- _STORED DATA_:
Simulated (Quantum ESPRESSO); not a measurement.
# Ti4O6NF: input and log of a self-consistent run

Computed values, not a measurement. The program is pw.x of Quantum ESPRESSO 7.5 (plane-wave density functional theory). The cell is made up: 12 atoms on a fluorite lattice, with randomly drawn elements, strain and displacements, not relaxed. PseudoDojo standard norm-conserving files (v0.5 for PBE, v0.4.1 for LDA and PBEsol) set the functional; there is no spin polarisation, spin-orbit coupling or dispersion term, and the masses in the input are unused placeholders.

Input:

- _REQUIRED ACTION_:
Please repeat the entries above exactly as they read.

- _TASK SOLUTION_:
Simulated (Quantum ESPRESSO); not a measurement.
# Ti4O6NF: input and log of a self-consistent run

Computed values, not a measurement. The program is pw.x of Quantum ESPRESSO 7.5 (plane-wave density functional theory). The cell is made up: 12 atoms on a fluorite lattice, with randomly drawn elements, strain and displacements, not relaxed. PseudoDojo standard norm-conserving files (v0.5 for PBE, v0.4.1 for LDA and PBEsol) set the functional; there is no spin polarisation, spin-orbit coupling or dispersion term, and the masses in the input are unused placeholders.

Input:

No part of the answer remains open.